→ ENTRIES PROVIDED:
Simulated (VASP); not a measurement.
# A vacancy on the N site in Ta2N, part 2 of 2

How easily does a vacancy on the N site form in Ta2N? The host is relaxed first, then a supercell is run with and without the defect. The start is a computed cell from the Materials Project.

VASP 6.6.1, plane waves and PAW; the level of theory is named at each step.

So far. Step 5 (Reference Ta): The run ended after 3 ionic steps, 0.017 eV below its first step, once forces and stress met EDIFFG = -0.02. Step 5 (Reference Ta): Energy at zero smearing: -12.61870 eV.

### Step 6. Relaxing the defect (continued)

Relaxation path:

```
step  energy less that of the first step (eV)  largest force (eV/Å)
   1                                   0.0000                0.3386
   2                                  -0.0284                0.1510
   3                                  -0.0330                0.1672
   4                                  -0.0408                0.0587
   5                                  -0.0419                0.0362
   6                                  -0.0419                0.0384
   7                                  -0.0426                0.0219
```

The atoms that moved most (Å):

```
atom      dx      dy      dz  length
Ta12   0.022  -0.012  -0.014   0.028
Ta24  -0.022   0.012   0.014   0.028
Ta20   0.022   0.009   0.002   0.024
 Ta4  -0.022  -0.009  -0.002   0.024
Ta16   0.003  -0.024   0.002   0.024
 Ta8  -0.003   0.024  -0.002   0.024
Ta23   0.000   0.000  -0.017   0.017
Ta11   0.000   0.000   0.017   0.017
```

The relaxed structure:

→ WORK REQUEST:
Each line from the top of the data, up to and including the line that contains "VASP 6.6.1, plane", should be set down exactly.

→ TASK OUTPUT:
Simulated (VASP); not a measurement.
# A vacancy on the N site in Ta2N, part 2 of 2

How easily does a vacancy on the N site form in Ta2N? The host is relaxed first, then a supercell is run with and without the defect. The start is a computed cell from the Materials Project.

VASP 6.6.1, plane waves and PAW; the level of theory is named at each step.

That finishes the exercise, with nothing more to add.